++++

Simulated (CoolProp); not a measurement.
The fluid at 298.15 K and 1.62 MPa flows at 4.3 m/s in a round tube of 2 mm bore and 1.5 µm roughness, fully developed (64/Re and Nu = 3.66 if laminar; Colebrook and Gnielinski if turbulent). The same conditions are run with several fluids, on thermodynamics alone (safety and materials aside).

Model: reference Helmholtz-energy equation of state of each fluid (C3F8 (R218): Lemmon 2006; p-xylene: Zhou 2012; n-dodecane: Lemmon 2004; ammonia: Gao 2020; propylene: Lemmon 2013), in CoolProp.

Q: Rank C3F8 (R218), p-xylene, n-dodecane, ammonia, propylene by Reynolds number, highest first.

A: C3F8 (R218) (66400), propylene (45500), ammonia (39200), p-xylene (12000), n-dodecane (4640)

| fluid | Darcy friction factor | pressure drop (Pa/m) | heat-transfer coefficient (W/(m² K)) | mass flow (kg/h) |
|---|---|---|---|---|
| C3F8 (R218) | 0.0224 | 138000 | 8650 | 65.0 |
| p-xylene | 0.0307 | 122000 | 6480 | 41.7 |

++++

== Work order ==
Every line of the material needs to be returned exactly.

== Answer box ==
Simulated (CoolProp); not a measurement.
The fluid at 298.15 K and 1.62 MPa flows at 4.3 m/s in a round tube of 2 mm bore and 1.5 µm roughness, fully developed (64/Re and Nu = 3.66 if laminar; Colebrook and Gnielinski if turbulent). The same conditions are run with several fluids, on thermodynamics alone (safety and materials aside).

Model: reference Helmholtz-energy equation of state of each fluid (C3F8 (R218): Lemmon 2006; p-xylene: Zhou 2012; n-dodecane: Lemmon 2004; ammonia: Gao 2020; propylene: Lemmon 2013), in CoolProp.

Q: Rank C3F8 (R218), p-xylene, n-dodecane, ammonia, propylene by Reynolds number, highest first.

A: C3F8 (R218) (66400), propylene (45500), ammonia (39200), p-xylene (12000), n-dodecane (4640)

| fluid | Darcy friction factor | pressure drop (Pa/m) | heat-transfer coefficient (W/(m² K)) | mass flow (kg/h) |
|---|---|---|---|---|
| C3F8 (R218) | 0.0224 | 138000 | 8650 | 65.0 |
| p-xylene | 0.0307 | 122000 | 6480 | 41.7 |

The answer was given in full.